■ SUPPLIED INFORMATION ■
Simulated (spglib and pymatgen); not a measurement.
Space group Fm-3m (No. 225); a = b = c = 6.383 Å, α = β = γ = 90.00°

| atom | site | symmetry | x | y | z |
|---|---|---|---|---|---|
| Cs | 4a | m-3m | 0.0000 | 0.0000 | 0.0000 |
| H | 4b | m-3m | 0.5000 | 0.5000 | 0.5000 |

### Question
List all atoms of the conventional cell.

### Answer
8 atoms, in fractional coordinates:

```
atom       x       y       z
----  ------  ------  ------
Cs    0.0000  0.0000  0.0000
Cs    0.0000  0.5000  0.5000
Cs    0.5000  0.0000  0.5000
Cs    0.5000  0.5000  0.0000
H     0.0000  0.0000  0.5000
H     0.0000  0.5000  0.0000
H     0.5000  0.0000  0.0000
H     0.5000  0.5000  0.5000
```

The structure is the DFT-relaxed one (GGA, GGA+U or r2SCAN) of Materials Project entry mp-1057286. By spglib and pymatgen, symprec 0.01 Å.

■ EXERCISE ■
Among the entries above, find the line with "Space group Fm-3m" and the line with "### Question"; give again exactly these two lines and all lines between them.

■ RESPONSE ■
Space group Fm-3m (No. 225); a = b = c = 6.383 Å, α = β = γ = 90.00°

| atom | site | symmetry | x | y | z |
|---|---|---|---|---|---|
| Cs | 4a | m-3m | 0.0000 | 0.0000 | 0.0000 |
| H | 4b | m-3m | 0.5000 | 0.5000 | 0.5000 |

### Question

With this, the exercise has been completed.